☆ ☆ ☆

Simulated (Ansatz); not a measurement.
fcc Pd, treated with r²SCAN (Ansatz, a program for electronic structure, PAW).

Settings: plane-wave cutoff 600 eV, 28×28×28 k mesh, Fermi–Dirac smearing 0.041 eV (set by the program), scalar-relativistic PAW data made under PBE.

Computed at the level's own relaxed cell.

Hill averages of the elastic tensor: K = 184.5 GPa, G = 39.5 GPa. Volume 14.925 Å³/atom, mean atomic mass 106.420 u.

☆ ☆ ☆

● ACTION ITEM: Return the listing word for word.

● TASK RESULT:
Simulated (Ansatz); not a measurement.
fcc Pd, treated with r²SCAN (Ansatz, a program for electronic structure, PAW).

Settings: plane-wave cutoff 600 eV, 28×28×28 k mesh, Fermi–Dirac smearing 0.041 eV (set by the program), scalar-relativistic PAW data made under PBE.

Computed at the level's own relaxed cell.

Hill averages of the elastic tensor: K = 184.5 GPa, G = 39.5 GPa. Volume 14.925 Å³/atom, mean atomic mass 106.420 u.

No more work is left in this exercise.